Required action: An exact transcription of every record is needed.

┄┄┄┄┄┄┄┄┄┄

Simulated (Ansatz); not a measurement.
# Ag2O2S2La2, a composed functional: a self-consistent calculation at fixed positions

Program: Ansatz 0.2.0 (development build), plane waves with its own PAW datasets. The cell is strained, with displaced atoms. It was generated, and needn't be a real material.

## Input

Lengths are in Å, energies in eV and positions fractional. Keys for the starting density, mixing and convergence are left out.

┄┄┄┄┄┄┄┄┄┄

Expected answer:
Simulated (Ansatz); not a measurement.
# Ag2O2S2La2, a composed functional: a self-consistent calculation at fixed positions

Program: Ansatz 0.2.0 (development build), plane waves with its own PAW datasets. The cell is strained, with displaced atoms. It was generated, and needn't be a real material.

## Input

Lengths are in Å, energies in eV and positions fractional. Keys for the starting density, mixing and convergence are left out.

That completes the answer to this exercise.